Assignment: The records follow. Print, word for word, the first line through the "AlAs (started from" line.

_ _ _

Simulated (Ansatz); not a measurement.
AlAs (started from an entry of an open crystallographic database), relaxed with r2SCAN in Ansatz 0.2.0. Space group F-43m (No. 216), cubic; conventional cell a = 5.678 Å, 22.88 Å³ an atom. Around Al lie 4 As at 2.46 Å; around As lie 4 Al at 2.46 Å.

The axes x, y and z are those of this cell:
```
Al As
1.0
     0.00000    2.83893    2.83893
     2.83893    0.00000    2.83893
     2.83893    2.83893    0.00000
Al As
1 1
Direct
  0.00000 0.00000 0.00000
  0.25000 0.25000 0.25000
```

_ _ _

Solution:
Simulated (Ansatz); not a measurement.
AlAs (started from an entry of an open crystallographic database), relaxed with r2SCAN in Ansatz 0.2.0. Space group F-43m (No. 216), cubic; conventional cell a = 5.678 Å, 22.88 Å³ an atom. Around Al lie 4 As at 2.46 Å; around As lie 4 Al at 2.46 Å.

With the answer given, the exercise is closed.